START RECORDED INFORMATION
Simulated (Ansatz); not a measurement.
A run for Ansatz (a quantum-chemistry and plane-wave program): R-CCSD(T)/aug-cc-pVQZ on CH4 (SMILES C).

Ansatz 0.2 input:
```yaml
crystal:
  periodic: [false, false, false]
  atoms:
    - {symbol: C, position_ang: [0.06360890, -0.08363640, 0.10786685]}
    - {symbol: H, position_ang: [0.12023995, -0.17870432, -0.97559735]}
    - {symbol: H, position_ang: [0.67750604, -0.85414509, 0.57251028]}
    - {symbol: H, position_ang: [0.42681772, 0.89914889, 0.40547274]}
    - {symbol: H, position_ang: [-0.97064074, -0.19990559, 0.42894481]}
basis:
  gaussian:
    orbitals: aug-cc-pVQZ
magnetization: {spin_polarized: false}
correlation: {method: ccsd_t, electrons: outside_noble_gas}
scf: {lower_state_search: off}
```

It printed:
END RECORDED INFORMATION

● **ACTIVITY**: All the material above is to be retyped exactly as it appears.

● **TASK ANSWER**:
Simulated (Ansatz); not a measurement.
A run for Ansatz (a quantum-chemistry and plane-wave program): R-CCSD(T)/aug-cc-pVQZ on CH4 (SMILES C).

Ansatz 0.2 input:
```yaml
crystal:
  periodic: [false, false, false]
  atoms:
    - {symbol: C, position_ang: [0.06360890, -0.08363640, 0.10786685]}
    - {symbol: H, position_ang: [0.12023995, -0.17870432, -0.97559735]}
    - {symbol: H, position_ang: [0.67750604, -0.85414509, 0.57251028]}
    - {symbol: H, position_ang: [0.42681772, 0.89914889, 0.40547274]}
    - {symbol: H, position_ang: [-0.97064074, -0.19990559, 0.42894481]}
basis:
  gaussian:
    orbitals: aug-cc-pVQZ
magnetization: {spin_polarized: false}
correlation: {method: ccsd_t, electrons: outside_noble_gas}
scf: {lower_state_search: off}
```

It printed:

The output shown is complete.